Assigned task: Every record must be retyped exactly as it reads.

Extracted entries:
***
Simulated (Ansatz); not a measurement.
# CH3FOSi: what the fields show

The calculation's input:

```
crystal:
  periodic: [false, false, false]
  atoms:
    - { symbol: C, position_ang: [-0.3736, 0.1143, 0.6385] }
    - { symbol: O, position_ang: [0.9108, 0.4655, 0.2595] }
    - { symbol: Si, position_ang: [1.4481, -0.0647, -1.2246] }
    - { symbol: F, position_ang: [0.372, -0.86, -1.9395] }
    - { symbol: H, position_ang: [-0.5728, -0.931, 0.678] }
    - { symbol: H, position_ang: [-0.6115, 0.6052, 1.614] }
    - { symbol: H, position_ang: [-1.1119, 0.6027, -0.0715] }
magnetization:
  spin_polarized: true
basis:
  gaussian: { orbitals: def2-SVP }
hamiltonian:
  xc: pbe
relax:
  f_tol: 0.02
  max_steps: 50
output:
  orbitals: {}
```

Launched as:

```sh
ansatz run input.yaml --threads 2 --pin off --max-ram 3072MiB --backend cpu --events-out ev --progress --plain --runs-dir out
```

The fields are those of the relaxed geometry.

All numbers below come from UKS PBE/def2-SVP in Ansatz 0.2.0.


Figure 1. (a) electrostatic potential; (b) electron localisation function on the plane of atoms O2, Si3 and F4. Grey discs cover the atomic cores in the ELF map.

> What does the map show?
***

Answer box:
Simulated (Ansatz); not a measurement.
# CH3FOSi: what the fields show

The calculation's input:

```
crystal:
  periodic: [false, false, false]
  atoms:
    - { symbol: C, position_ang: [-0.3736, 0.1143, 0.6385] }
    - { symbol: O, position_ang: [0.9108, 0.4655, 0.2595] }
    - { symbol: Si, position_ang: [1.4481, -0.0647, -1.2246] }
    - { symbol: F, position_ang: [0.372, -0.86, -1.9395] }
    - { symbol: H, position_ang: [-0.5728, -0.931, 0.678] }
    - { symbol: H, position_ang: [-0.6115, 0.6052, 1.614] }
    - { symbol: H, position_ang: [-1.1119, 0.6027, -0.0715] }
magnetization:
  spin_polarized: true
basis:
  gaussian: { orbitals: def2-SVP }
hamiltonian:
  xc: pbe
relax:
  f_tol: 0.02
  max_steps: 50
output:
  orbitals: {}
```

Launched as:

```sh
ansatz run input.yaml --threads 2 --pin off --max-ram 3072MiB --backend cpu --events-out ev --progress --plain --runs-dir out
```

The fields are those of the relaxed geometry.

All numbers below come from UKS PBE/def2-SVP in Ansatz 0.2.0.


Figure 1. (a) electrostatic potential; (b) electron localisation function on the plane of atoms O2, Si3 and F4. Grey discs cover the atomic cores in the ELF map.

> What does the map show?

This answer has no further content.